● ● ● ● ● ● ●
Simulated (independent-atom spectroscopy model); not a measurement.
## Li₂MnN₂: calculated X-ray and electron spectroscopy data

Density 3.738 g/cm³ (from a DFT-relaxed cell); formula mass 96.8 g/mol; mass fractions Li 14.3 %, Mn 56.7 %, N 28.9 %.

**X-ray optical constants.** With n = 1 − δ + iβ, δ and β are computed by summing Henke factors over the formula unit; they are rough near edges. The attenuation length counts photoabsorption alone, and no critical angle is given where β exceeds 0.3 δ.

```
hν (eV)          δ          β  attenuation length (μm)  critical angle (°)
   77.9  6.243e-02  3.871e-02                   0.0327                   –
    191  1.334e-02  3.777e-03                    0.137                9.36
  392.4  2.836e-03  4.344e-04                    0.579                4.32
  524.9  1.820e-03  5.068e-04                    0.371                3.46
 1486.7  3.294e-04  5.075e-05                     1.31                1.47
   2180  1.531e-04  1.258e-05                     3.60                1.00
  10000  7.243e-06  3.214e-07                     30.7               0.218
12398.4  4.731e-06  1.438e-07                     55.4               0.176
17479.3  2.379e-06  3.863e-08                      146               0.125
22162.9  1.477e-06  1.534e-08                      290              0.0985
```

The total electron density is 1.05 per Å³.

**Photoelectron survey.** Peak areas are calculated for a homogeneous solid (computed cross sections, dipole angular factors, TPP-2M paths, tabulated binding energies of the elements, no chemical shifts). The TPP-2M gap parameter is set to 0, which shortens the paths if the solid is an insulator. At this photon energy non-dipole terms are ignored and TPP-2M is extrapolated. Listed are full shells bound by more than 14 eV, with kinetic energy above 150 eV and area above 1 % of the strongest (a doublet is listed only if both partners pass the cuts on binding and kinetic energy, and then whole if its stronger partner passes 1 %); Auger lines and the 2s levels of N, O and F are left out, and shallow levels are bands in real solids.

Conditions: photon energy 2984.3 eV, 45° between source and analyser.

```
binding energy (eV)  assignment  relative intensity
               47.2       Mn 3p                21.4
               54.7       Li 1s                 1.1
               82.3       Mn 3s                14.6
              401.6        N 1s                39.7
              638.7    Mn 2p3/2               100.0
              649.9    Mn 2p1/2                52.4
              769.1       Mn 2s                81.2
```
● ● ● ● ● ● ●

**ACTION ITEM**
Write out, unaltered, the lines from the opening of the listing through the line that includes "Density 3.738 g/cm³".

**EXERCISE RESPONSE**
Simulated (independent-atom spectroscopy model); not a measurement.
## Li₂MnN₂: calculated X-ray and electron spectroscopy data

Density 3.738 g/cm³ (from a DFT-relaxed cell); formula mass 96.8 g/mol; mass fractions Li 14.3 %, Mn 56.7 %, N 28.9 %.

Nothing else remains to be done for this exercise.